(Brief): Your output should consist of the data, copied exactly.

--------

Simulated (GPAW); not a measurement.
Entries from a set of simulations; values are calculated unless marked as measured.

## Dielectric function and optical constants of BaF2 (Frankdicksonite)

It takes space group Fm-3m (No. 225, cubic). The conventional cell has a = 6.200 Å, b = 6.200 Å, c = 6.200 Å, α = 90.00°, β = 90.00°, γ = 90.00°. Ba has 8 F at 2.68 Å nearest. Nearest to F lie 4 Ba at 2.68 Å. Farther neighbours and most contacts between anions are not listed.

--------

(Written response):
Simulated (GPAW); not a measurement.
Entries from a set of simulations; values are calculated unless marked as measured.

## Dielectric function and optical constants of BaF2 (Frankdicksonite)

It takes space group Fm-3m (No. 225, cubic). The conventional cell has a = 6.200 Å, b = 6.200 Å, c = 6.200 Å, α = 90.00°, β = 90.00°, γ = 90.00°. Ba has 8 F at 2.68 Å nearest. Nearest to F lie 4 Ba at 2.68 Å. Farther neighbours and most contacts between anions are not listed.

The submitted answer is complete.